*Activity*.
Repeat the listing below exactly as given.

*Data to examine*.
******

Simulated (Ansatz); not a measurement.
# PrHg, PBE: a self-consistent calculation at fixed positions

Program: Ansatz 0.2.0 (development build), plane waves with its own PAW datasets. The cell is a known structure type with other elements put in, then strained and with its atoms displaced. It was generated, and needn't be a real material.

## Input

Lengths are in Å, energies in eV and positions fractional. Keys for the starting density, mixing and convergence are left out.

******

*Expected answer*.
Simulated (Ansatz); not a measurement.
# PrHg, PBE: a self-consistent calculation at fixed positions

Program: Ansatz 0.2.0 (development build), plane waves with its own PAW datasets. The cell is a known structure type with other elements put in, then strained and with its atoms displaced. It was generated, and needn't be a real material.

## Input

Lengths are in Å, energies in eV and positions fractional. Keys for the starting density, mixing and convergence are left out.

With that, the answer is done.